Each record must be printed exactly as given.

LISTED ENTRIES:
######
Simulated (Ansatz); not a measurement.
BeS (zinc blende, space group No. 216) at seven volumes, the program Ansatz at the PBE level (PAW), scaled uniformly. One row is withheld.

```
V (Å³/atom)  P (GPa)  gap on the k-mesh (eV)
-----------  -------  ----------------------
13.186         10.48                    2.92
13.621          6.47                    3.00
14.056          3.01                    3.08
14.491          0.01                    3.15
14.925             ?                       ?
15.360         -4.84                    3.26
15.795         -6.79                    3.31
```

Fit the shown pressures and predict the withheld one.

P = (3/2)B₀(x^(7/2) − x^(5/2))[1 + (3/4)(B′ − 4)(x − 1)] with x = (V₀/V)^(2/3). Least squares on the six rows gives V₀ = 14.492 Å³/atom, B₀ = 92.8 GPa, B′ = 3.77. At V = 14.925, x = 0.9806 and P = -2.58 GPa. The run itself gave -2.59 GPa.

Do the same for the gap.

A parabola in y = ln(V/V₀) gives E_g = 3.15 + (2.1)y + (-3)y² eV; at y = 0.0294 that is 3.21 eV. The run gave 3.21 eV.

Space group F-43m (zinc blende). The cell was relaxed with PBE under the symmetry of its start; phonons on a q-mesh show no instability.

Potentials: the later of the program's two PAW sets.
######

TASK RESULT:
Simulated (Ansatz); not a measurement.
BeS (zinc blende, space group No. 216) at seven volumes, the program Ansatz at the PBE level (PAW), scaled uniformly. One row is withheld.

```
V (Å³/atom)  P (GPa)  gap on the k-mesh (eV)
-----------  -------  ----------------------
13.186         10.48                    2.92
13.621          6.47                    3.00
14.056          3.01                    3.08
14.491          0.01                    3.15
14.925             ?                       ?
15.360         -4.84                    3.26
15.795         -6.79                    3.31
```

Fit the shown pressures and predict the withheld one.

P = (3/2)B₀(x^(7/2) − x^(5/2))[1 + (3/4)(B′ − 4)(x − 1)] with x = (V₀/V)^(2/3). Least squares on the six rows gives V₀ = 14.492 Å³/atom, B₀ = 92.8 GPa, B′ = 3.77. At V = 14.925, x = 0.9806 and P = -2.58 GPa. The run itself gave -2.59 GPa.

Do the same for the gap.

A parabola in y = ln(V/V₀) gives E_g = 3.15 + (2.1)y + (-3)y² eV; at y = 0.0294 that is 3.21 eV. The run gave 3.21 eV.

Space group F-43m (zinc blende). The cell was relaxed with PBE under the symmetry of its start; phonons on a q-mesh show no instability.

Potentials: the later of the program's two PAW sets.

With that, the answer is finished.